::::::

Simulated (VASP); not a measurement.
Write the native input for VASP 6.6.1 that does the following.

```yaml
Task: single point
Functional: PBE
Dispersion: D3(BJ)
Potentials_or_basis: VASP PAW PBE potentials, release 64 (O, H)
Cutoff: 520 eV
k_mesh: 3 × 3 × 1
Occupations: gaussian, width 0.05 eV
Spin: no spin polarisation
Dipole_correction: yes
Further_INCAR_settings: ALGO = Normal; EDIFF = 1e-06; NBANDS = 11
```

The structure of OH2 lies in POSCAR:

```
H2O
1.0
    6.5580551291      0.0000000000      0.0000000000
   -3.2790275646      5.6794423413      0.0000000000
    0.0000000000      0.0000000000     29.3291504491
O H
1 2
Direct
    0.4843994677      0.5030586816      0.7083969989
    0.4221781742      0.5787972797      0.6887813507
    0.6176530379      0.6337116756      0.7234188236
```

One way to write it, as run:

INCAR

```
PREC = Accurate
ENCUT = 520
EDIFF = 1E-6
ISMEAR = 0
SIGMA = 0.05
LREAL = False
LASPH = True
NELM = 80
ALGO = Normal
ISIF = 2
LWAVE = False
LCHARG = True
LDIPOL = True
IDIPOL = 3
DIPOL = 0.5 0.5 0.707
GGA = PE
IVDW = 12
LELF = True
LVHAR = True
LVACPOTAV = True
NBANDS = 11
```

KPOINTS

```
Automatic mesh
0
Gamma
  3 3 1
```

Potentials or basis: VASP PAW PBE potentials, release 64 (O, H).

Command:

::::::

_Assigned task:_ All the lines above are to be copied exactly, with none left out.

_Response:_
Simulated (VASP); not a measurement.
Write the native input for VASP 6.6.1 that does the following.

```yaml
Task: single point
Functional: PBE
Dispersion: D3(BJ)
Potentials_or_basis: VASP PAW PBE potentials, release 64 (O, H)
Cutoff: 520 eV
k_mesh: 3 × 3 × 1
Occupations: gaussian, width 0.05 eV
Spin: no spin polarisation
Dipole_correction: yes
Further_INCAR_settings: ALGO = Normal; EDIFF = 1e-06; NBANDS = 11
```

The structure of OH2 lies in POSCAR:

```
H2O
1.0
    6.5580551291      0.0000000000      0.0000000000
   -3.2790275646      5.6794423413      0.0000000000
    0.0000000000      0.0000000000     29.3291504491
O H
1 2
Direct
    0.4843994677      0.5030586816      0.7083969989
    0.4221781742      0.5787972797      0.6887813507
    0.6176530379      0.6337116756      0.7234188236
```

One way to write it, as run:

INCAR

```
PREC = Accurate
ENCUT = 520
EDIFF = 1E-6
ISMEAR = 0
SIGMA = 0.05
LREAL = False
LASPH = True
NELM = 80
ALGO = Normal
ISIF = 2
LWAVE = False
LCHARG = True
LDIPOL = True
IDIPOL = 3
DIPOL = 0.5 0.5 0.707
GGA = PE
IVDW = 12
LELF = True
LVHAR = True
LVACPOTAV = True
NBANDS = 11
```

KPOINTS

```
Automatic mesh
0
Gamma
  3 3 1
```

Potentials or basis: VASP PAW PBE potentials, release 64 (O, H).

Command:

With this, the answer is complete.